§ **Work request**
For the entries that follow, restate word for word the line containing "Bond lengths: S1–H2 1.346 Å.", the line containing "### Step 2.", and every line that lies between them.

**** Extracted records ****

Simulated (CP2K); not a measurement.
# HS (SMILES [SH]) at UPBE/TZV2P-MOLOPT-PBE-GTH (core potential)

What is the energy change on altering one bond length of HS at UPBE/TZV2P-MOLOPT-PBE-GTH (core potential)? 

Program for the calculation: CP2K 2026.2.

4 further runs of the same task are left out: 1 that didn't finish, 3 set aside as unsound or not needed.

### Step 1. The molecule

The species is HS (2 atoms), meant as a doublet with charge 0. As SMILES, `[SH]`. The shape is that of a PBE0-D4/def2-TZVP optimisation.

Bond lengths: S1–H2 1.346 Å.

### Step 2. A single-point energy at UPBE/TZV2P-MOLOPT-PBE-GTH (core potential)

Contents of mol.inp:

****

§ **Solution**
Bond lengths: S1–H2 1.346 Å.

### Step 2. A single-point energy at UPBE/TZV2P-MOLOPT-PBE-GTH (core potential)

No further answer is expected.